RECORDED DATA
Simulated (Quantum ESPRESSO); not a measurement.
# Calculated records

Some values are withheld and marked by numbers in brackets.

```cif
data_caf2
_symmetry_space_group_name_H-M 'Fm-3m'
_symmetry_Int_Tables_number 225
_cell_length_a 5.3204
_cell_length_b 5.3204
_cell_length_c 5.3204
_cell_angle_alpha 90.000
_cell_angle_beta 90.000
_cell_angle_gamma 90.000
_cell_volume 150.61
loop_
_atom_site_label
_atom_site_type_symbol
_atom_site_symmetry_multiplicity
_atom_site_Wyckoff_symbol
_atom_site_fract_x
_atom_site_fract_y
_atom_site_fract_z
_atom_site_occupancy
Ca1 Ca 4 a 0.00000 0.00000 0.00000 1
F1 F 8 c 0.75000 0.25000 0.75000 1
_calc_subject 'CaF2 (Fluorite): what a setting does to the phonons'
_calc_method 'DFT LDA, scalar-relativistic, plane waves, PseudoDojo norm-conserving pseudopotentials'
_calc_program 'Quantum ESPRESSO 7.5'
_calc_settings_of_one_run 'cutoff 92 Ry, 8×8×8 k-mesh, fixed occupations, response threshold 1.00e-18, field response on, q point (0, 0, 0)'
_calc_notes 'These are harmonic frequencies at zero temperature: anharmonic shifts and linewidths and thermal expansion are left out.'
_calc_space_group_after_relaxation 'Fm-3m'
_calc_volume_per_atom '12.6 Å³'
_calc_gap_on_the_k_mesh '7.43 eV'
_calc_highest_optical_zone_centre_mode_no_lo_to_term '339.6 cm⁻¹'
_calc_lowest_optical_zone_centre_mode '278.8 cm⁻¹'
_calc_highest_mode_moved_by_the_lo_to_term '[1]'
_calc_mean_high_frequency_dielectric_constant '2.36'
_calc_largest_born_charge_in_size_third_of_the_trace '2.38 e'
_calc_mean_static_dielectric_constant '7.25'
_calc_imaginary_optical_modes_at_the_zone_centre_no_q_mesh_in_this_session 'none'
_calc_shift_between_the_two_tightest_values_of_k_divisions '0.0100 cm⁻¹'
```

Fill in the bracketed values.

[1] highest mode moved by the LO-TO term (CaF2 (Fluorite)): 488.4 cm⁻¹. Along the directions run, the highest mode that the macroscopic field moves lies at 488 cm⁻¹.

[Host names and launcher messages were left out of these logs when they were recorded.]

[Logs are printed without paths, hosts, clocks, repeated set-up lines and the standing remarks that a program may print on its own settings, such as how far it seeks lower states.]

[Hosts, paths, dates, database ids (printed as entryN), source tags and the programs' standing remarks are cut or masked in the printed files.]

TASK ITEM
Only the lines from the beginning of the listing through the line containing "[Host names and" are wanted, each restated word for word.

RESPONSE AREA
Simulated (Quantum ESPRESSO); not a measurement.
# Calculated records

Some values are withheld and marked by numbers in brackets.

```cif
data_caf2
_symmetry_space_group_name_H-M 'Fm-3m'
_symmetry_Int_Tables_number 225
_cell_length_a 5.3204
_cell_length_b 5.3204
_cell_length_c 5.3204
_cell_angle_alpha 90.000
_cell_angle_beta 90.000
_cell_angle_gamma 90.000
_cell_volume 150.61
loop_
_atom_site_label
_atom_site_type_symbol
_atom_site_symmetry_multiplicity
_atom_site_Wyckoff_symbol
_atom_site_fract_x
_atom_site_fract_y
_atom_site_fract_z
_atom_site_occupancy
Ca1 Ca 4 a 0.00000 0.00000 0.00000 1
F1 F 8 c 0.75000 0.25000 0.75000 1
_calc_subject 'CaF2 (Fluorite): what a setting does to the phonons'
_calc_method 'DFT LDA, scalar-relativistic, plane waves, PseudoDojo norm-conserving pseudopotentials'
_calc_program 'Quantum ESPRESSO 7.5'
_calc_settings_of_one_run 'cutoff 92 Ry, 8×8×8 k-mesh, fixed occupations, response threshold 1.00e-18, field response on, q point (0, 0, 0)'
_calc_notes 'These are harmonic frequencies at zero temperature: anharmonic shifts and linewidths and thermal expansion are left out.'
_calc_space_group_after_relaxation 'Fm-3m'
_calc_volume_per_atom '12.6 Å³'
_calc_gap_on_the_k_mesh '7.43 eV'
_calc_highest_optical_zone_centre_mode_no_lo_to_term '339.6 cm⁻¹'
_calc_lowest_optical_zone_centre_mode '278.8 cm⁻¹'
_calc_highest_mode_moved_by_the_lo_to_term '[1]'
_calc_mean_high_frequency_dielectric_constant '2.36'
_calc_largest_born_charge_in_size_third_of_the_trace '2.38 e'
_calc_mean_static_dielectric_constant '7.25'
_calc_imaginary_optical_modes_at_the_zone_centre_no_q_mesh_in_this_session 'none'
_calc_shift_between_the_two_tightest_values_of_k_divisions '0.0100 cm⁻¹'
```

Fill in the bracketed values.

[1] highest mode moved by the LO-TO term (CaF2 (Fluorite)): 488.4 cm⁻¹. Along the directions run, the highest mode that the macroscopic field moves lies at 488 cm⁻¹.

[Host names and launcher messages were left out of these logs when they were recorded.]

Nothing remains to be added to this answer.